▸ **Work instruction**: Return each entry precisely as it appears below.

Record set START

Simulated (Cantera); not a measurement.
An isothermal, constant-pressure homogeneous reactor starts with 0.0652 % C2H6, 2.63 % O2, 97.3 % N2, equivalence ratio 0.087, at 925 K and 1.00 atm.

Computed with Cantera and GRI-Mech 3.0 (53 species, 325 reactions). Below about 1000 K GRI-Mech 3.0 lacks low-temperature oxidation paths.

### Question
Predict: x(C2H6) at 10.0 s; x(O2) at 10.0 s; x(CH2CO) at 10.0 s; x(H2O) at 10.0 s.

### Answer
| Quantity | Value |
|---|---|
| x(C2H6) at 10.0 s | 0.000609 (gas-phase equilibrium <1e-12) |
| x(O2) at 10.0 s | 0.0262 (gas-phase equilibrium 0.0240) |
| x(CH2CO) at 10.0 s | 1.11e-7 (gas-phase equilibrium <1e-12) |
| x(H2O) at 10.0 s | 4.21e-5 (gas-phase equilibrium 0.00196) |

Record set END

▸ **Exercise answer**:
Simulated (Cantera); not a measurement.
An isothermal, constant-pressure homogeneous reactor starts with 0.0652 % C2H6, 2.63 % O2, 97.3 % N2, equivalence ratio 0.087, at 925 K and 1.00 atm.

Computed with Cantera and GRI-Mech 3.0 (53 species, 325 reactions). Below about 1000 K GRI-Mech 3.0 lacks low-temperature oxidation paths.

### Question
Predict: x(C2H6) at 10.0 s; x(O2) at 10.0 s; x(CH2CO) at 10.0 s; x(H2O) at 10.0 s.

### Answer
| Quantity | Value |
|---|---|
| x(C2H6) at 10.0 s | 0.000609 (gas-phase equilibrium <1e-12) |
| x(O2) at 10.0 s | 0.0262 (gas-phase equilibrium 0.0240) |
| x(CH2CO) at 10.0 s | 1.11e-7 (gas-phase equilibrium <1e-12) |
| x(H2O) at 10.0 s | 4.21e-5 (gas-phase equilibrium 0.00196) |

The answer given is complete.